(Record excerpts begins)
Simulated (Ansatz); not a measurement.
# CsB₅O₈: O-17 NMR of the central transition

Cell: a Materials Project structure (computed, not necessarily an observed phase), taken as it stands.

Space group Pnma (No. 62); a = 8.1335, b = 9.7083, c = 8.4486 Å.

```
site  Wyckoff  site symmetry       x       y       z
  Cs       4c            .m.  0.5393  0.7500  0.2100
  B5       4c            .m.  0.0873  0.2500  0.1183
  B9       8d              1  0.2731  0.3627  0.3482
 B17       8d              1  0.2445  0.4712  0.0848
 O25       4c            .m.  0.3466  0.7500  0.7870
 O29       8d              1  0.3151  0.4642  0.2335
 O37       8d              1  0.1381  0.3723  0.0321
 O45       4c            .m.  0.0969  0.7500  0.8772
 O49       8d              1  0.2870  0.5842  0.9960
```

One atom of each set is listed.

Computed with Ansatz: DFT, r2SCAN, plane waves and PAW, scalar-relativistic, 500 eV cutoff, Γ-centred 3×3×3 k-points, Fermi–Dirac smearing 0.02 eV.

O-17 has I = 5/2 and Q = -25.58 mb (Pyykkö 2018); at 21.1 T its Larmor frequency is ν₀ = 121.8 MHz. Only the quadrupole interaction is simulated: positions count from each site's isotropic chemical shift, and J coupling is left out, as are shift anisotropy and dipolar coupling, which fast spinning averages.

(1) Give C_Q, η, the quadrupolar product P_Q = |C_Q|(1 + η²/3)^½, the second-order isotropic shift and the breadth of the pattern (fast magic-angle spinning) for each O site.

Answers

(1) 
(Record excerpts ends)

**Work request:** Nothing may be dropped or altered; repeat every record in full.

**Exercise output:**
Simulated (Ansatz); not a measurement.
# CsB₅O₈: O-17 NMR of the central transition

Cell: a Materials Project structure (computed, not necessarily an observed phase), taken as it stands.

Space group Pnma (No. 62); a = 8.1335, b = 9.7083, c = 8.4486 Å.

```
site  Wyckoff  site symmetry       x       y       z
  Cs       4c            .m.  0.5393  0.7500  0.2100
  B5       4c            .m.  0.0873  0.2500  0.1183
  B9       8d              1  0.2731  0.3627  0.3482
 B17       8d              1  0.2445  0.4712  0.0848
 O25       4c            .m.  0.3466  0.7500  0.7870
 O29       8d              1  0.3151  0.4642  0.2335
 O37       8d              1  0.1381  0.3723  0.0321
 O45       4c            .m.  0.0969  0.7500  0.8772
 O49       8d              1  0.2870  0.5842  0.9960
```

One atom of each set is listed.

Computed with Ansatz: DFT, r2SCAN, plane waves and PAW, scalar-relativistic, 500 eV cutoff, Γ-centred 3×3×3 k-points, Fermi–Dirac smearing 0.02 eV.

O-17 has I = 5/2 and Q = -25.58 mb (Pyykkö 2018); at 21.1 T its Larmor frequency is ν₀ = 121.8 MHz. Only the quadrupole interaction is simulated: positions count from each site's isotropic chemical shift, and J coupling is left out, as are shift anisotropy and dipolar coupling, which fast spinning averages.

(1) Give C_Q, η, the quadrupolar product P_Q = |C_Q|(1 + η²/3)^½, the second-order isotropic shift and the breadth of the pattern (fast magic-angle spinning) for each O site.

Answers

(1) 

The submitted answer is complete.